LISTED RECORDS:
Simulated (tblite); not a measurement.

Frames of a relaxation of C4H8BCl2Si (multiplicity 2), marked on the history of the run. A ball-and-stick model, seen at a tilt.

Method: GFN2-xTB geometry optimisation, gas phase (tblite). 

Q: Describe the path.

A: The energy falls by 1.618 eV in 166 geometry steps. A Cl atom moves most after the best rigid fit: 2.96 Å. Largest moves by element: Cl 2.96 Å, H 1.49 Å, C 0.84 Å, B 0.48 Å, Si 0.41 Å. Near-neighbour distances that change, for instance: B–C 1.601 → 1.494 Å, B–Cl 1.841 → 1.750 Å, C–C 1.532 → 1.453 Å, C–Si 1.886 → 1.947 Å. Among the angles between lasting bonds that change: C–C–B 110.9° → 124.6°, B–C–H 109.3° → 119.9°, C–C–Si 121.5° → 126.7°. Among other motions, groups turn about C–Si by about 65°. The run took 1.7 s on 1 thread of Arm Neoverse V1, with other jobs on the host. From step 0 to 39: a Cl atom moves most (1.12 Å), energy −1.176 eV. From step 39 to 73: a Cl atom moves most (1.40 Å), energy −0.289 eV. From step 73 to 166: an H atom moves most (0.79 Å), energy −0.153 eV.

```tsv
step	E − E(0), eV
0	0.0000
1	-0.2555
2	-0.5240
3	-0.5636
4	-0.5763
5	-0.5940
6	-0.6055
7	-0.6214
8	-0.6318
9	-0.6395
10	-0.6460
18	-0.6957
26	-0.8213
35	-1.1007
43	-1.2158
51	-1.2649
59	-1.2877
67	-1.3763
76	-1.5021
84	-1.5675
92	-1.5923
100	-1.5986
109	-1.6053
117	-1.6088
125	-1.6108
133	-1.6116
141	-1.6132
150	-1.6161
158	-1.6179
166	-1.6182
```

ACTION ITEM: Repeat, exactly as they stand above, the lines from the line with "Frames of a" to the line with "Q: Describe the path.", both lines included.

YOUR RESPONSE:
Frames of a relaxation of C4H8BCl2Si (multiplicity 2), marked on the history of the run. A ball-and-stick model, seen at a tilt.

Method: GFN2-xTB geometry optimisation, gas phase (tblite). 

Q: Describe the path.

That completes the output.